SOURCE INFORMATION:
---+---
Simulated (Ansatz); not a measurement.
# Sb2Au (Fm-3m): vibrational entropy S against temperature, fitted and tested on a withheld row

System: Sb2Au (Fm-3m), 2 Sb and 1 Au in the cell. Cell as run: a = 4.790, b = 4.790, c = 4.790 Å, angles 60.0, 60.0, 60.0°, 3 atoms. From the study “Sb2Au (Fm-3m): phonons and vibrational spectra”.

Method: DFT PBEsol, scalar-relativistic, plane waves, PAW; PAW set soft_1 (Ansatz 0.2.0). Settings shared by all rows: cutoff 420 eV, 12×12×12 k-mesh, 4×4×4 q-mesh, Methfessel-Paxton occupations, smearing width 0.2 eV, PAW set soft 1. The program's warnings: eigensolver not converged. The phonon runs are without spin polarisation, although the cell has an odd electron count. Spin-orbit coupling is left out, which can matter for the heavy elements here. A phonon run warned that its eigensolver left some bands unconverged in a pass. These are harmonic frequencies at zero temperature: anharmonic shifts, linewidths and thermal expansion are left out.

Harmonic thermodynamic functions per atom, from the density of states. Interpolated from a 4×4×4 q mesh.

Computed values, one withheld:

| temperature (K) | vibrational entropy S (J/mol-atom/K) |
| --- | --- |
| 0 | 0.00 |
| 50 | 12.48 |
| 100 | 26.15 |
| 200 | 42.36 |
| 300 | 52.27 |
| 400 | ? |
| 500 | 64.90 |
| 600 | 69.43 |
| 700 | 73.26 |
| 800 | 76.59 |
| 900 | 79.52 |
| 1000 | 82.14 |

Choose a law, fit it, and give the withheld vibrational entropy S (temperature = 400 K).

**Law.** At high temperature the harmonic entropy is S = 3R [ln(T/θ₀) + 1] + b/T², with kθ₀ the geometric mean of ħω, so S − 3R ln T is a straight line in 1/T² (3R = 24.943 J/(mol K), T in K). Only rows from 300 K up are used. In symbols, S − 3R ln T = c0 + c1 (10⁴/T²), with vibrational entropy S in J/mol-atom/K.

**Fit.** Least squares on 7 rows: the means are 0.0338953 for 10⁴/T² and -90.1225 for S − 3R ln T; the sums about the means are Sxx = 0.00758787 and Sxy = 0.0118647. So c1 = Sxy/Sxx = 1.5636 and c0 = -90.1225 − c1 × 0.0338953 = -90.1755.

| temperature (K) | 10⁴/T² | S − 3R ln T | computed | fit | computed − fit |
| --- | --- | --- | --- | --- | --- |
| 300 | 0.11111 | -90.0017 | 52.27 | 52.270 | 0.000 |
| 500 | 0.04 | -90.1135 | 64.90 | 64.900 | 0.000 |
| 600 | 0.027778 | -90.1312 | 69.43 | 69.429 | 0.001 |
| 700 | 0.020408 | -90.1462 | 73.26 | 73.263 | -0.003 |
---+---

REQUIRED ACTION: Your task is to restate, word for word, only those lines above that fall between the line holding "700 | 73.26 |" and the line holding "52.270 | 0.000 |", inclusive.

YOUR SOLUTION:
| 700 | 73.26 |
| 800 | 76.59 |
| 900 | 79.52 |
| 1000 | 82.14 |

Choose a law, fit it, and give the withheld vibrational entropy S (temperature = 400 K).

**Law.** At high temperature the harmonic entropy is S = 3R [ln(T/θ₀) + 1] + b/T², with kθ₀ the geometric mean of ħω, so S − 3R ln T is a straight line in 1/T² (3R = 24.943 J/(mol K), T in K). Only rows from 300 K up are used. In symbols, S − 3R ln T = c0 + c1 (10⁴/T²), with vibrational entropy S in J/mol-atom/K.

**Fit.** Least squares on 7 rows: the means are 0.0338953 for 10⁴/T² and -90.1225 for S − 3R ln T; the sums about the means are Sxx = 0.00758787 and Sxy = 0.0118647. So c1 = Sxy/Sxx = 1.5636 and c0 = -90.1225 − c1 × 0.0338953 = -90.1755.

| temperature (K) | 10⁴/T² | S − 3R ln T | computed | fit | computed − fit |
| --- | --- | --- | --- | --- | --- |
| 300 | 0.11111 | -90.0017 | 52.27 | 52.270 | 0.000 |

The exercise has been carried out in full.